§ **Required action**
Line by line, reproduce exactly the beginning of the listing below, ending with the line that contains "# Ion backscattering of V₂CrS₄" and adding nothing.

§ **Dataset excerpts**
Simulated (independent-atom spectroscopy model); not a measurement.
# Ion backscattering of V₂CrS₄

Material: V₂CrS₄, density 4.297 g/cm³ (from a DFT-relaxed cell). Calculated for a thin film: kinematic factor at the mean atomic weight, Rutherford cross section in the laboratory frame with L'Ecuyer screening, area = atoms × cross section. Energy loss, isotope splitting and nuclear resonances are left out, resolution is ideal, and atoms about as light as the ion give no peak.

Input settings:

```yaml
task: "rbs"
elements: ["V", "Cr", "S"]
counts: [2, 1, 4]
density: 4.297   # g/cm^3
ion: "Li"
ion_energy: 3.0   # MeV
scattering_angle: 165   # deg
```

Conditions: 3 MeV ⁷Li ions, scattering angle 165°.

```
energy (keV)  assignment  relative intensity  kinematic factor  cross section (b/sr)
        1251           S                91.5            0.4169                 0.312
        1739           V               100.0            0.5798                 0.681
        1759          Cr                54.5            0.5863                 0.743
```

§ **Written reply**
Simulated (independent-atom spectroscopy model); not a measurement.
# Ion backscattering of V₂CrS₄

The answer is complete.